Work instruction: The lines to extract run from the first line of the entries through the line that contains "2.92 Å away."; reproduce exactly those lines and no others.

Information supplied:
────────────────
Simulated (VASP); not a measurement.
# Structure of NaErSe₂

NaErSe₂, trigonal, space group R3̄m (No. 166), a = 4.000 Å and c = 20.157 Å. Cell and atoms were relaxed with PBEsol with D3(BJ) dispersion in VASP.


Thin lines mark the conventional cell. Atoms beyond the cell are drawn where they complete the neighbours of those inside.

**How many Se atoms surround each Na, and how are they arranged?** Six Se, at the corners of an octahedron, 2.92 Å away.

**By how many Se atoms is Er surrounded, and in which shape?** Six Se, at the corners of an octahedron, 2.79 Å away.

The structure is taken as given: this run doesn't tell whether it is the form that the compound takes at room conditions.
────────────────

Response:
Simulated (VASP); not a measurement.
# Structure of NaErSe₂

NaErSe₂, trigonal, space group R3̄m (No. 166), a = 4.000 Å and c = 20.157 Å. Cell and atoms were relaxed with PBEsol with D3(BJ) dispersion in VASP.


Thin lines mark the conventional cell. Atoms beyond the cell are drawn where they complete the neighbours of those inside.

**How many Se atoms surround each Na, and how are they arranged?** Six Se, at the corners of an octahedron, 2.92 Å away.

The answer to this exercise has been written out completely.